__TASK ITEM__
Set down exactly the lines of the records from the top to the line containing "2.42 | +0.343 |"; include both.

__MATERIAL PROVIDED__
=======
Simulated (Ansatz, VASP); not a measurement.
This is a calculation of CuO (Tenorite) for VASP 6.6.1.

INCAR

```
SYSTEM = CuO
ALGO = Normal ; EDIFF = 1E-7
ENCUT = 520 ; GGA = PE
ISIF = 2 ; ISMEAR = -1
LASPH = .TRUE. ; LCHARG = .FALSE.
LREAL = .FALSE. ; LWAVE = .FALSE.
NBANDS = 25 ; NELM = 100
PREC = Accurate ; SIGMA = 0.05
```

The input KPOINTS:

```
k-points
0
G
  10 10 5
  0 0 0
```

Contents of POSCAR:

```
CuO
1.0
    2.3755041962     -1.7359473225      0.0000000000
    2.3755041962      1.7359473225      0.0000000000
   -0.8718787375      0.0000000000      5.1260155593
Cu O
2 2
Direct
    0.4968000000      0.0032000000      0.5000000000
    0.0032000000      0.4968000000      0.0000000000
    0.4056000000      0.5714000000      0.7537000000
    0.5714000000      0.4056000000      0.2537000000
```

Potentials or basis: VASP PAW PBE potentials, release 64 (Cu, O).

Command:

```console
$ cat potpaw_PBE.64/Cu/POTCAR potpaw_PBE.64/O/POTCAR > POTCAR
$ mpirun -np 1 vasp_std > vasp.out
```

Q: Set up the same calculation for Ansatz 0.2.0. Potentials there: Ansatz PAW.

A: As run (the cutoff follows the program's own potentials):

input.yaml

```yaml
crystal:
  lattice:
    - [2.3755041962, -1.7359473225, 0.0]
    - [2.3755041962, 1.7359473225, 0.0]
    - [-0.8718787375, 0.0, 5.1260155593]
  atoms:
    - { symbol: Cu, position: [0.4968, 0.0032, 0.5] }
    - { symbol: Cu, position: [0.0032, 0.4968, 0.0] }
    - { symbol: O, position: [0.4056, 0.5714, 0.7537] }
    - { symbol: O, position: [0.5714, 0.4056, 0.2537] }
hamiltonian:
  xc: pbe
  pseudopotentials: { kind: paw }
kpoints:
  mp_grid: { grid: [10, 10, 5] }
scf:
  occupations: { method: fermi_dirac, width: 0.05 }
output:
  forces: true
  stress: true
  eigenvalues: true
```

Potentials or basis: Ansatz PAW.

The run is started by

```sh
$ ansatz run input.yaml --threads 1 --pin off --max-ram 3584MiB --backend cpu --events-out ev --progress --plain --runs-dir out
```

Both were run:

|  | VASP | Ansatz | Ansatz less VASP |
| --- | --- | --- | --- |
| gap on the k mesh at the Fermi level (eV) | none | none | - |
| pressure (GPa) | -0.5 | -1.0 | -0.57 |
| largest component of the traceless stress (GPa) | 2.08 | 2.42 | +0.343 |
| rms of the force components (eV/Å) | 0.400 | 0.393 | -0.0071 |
=======

__ANSWER SECTION__
Simulated (Ansatz, VASP); not a measurement.
This is a calculation of CuO (Tenorite) for VASP 6.6.1.

INCAR

```
SYSTEM = CuO
ALGO = Normal ; EDIFF = 1E-7
ENCUT = 520 ; GGA = PE
ISIF = 2 ; ISMEAR = -1
LASPH = .TRUE. ; LCHARG = .FALSE.
LREAL = .FALSE. ; LWAVE = .FALSE.
NBANDS = 25 ; NELM = 100
PREC = Accurate ; SIGMA = 0.05
```

The input KPOINTS:

```
k-points
0
G
  10 10 5
  0 0 0
```

Contents of POSCAR:

```
CuO
1.0
    2.3755041962     -1.7359473225      0.0000000000
    2.3755041962      1.7359473225      0.0000000000
   -0.8718787375      0.0000000000      5.1260155593
Cu O
2 2
Direct
    0.4968000000      0.0032000000      0.5000000000
    0.0032000000      0.4968000000      0.0000000000
    0.4056000000      0.5714000000      0.7537000000
    0.5714000000      0.4056000000      0.2537000000
```

Potentials or basis: VASP PAW PBE potentials, release 64 (Cu, O).

Command:

```console
$ cat potpaw_PBE.64/Cu/POTCAR potpaw_PBE.64/O/POTCAR > POTCAR
$ mpirun -np 1 vasp_std > vasp.out
```

Q: Set up the same calculation for Ansatz 0.2.0. Potentials there: Ansatz PAW.

A: As run (the cutoff follows the program's own potentials):

input.yaml

```yaml
crystal:
  lattice:
    - [2.3755041962, -1.7359473225, 0.0]
    - [2.3755041962, 1.7359473225, 0.0]
    - [-0.8718787375, 0.0, 5.1260155593]
  atoms:
    - { symbol: Cu, position: [0.4968, 0.0032, 0.5] }
    - { symbol: Cu, position: [0.0032, 0.4968, 0.0] }
    - { symbol: O, position: [0.4056, 0.5714, 0.7537] }
    - { symbol: O, position: [0.5714, 0.4056, 0.2537] }
hamiltonian:
  xc: pbe
  pseudopotentials: { kind: paw }
kpoints:
  mp_grid: { grid: [10, 10, 5] }
scf:
  occupations: { method: fermi_dirac, width: 0.05 }
output:
  forces: true
  stress: true
  eigenvalues: true
```

Potentials or basis: Ansatz PAW.

The run is started by

```sh
$ ansatz run input.yaml --threads 1 --pin off --max-ram 3584MiB --backend cpu --events-out ev --progress --plain --runs-dir out
```

Both were run:

|  | VASP | Ansatz | Ansatz less VASP |
| --- | --- | --- | --- |
| gap on the k mesh at the Fermi level (eV) | none | none | - |
| pressure (GPa) | -0.5 | -1.0 | -0.57 |
| largest component of the traceless stress (GPa) | 2.08 | 2.42 | +0.343 |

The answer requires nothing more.